····················

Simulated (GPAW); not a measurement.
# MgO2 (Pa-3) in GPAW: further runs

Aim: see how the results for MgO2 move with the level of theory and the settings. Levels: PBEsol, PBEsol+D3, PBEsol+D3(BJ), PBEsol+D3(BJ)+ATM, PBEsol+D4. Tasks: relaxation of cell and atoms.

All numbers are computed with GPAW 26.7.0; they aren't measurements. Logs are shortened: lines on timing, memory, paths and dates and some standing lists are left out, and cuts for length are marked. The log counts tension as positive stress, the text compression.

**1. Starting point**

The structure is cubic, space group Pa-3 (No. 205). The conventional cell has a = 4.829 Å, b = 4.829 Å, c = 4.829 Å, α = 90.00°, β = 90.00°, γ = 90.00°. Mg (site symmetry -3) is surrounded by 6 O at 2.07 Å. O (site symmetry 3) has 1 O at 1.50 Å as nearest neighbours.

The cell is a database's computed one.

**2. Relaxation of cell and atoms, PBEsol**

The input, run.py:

····················

* **Work order**:
Start with the line above that contains "The structure is" and end with the line that contains "and atoms, PBEsol**". Write out those lines exactly, and only those.

* **Task result**:
The structure is cubic, space group Pa-3 (No. 205). The conventional cell has a = 4.829 Å, b = 4.829 Å, c = 4.829 Å, α = 90.00°, β = 90.00°, γ = 90.00°. Mg (site symmetry -3) is surrounded by 6 O at 2.07 Å. O (site symmetry 3) has 1 O at 1.50 Å as nearest neighbours.

The cell is a database's computed one.

**2. Relaxation of cell and atoms, PBEsol**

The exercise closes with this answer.